═══ EXCERPTED RECORDS ═══

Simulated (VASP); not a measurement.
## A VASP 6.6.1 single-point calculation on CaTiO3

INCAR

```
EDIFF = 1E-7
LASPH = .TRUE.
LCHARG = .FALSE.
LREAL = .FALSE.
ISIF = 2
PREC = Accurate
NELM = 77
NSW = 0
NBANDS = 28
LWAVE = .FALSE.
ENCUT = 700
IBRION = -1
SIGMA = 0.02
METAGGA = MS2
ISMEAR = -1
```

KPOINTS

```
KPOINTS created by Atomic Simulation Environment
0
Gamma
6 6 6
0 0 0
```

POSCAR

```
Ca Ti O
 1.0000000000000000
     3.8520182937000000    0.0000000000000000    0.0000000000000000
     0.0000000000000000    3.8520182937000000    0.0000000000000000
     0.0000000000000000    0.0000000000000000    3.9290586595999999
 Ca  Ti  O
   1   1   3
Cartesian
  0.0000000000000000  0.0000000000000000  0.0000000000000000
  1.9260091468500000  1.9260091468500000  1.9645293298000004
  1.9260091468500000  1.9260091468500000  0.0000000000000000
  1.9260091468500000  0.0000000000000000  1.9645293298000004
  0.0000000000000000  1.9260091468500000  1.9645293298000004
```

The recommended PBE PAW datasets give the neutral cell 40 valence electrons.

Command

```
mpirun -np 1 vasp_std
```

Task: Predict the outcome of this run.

═══

-- ACTION ITEM --
The reply should consist of the records, reproduced exactly.

-- REPLY --
Simulated (VASP); not a measurement.
## A VASP 6.6.1 single-point calculation on CaTiO3

INCAR

```
EDIFF = 1E-7
LASPH = .TRUE.
LCHARG = .FALSE.
LREAL = .FALSE.
ISIF = 2
PREC = Accurate
NELM = 77
NSW = 0
NBANDS = 28
LWAVE = .FALSE.
ENCUT = 700
IBRION = -1
SIGMA = 0.02
METAGGA = MS2
ISMEAR = -1
```

KPOINTS

```
KPOINTS created by Atomic Simulation Environment
0
Gamma
6 6 6
0 0 0
```

POSCAR

```
Ca Ti O
 1.0000000000000000
     3.8520182937000000    0.0000000000000000    0.0000000000000000
     0.0000000000000000    3.8520182937000000    0.0000000000000000
     0.0000000000000000    0.0000000000000000    3.9290586595999999
 Ca  Ti  O
   1   1   3
Cartesian
  0.0000000000000000  0.0000000000000000  0.0000000000000000
  1.9260091468500000  1.9260091468500000  1.9645293298000004
  1.9260091468500000  1.9260091468500000  0.0000000000000000
  1.9260091468500000  0.0000000000000000  1.9645293298000004
  0.0000000000000000  1.9260091468500000  1.9645293298000004
```

The recommended PBE PAW datasets give the neutral cell 40 valence electrons.

Command

```
mpirun -np 1 vasp_std
```

Task: Predict the outcome of this run.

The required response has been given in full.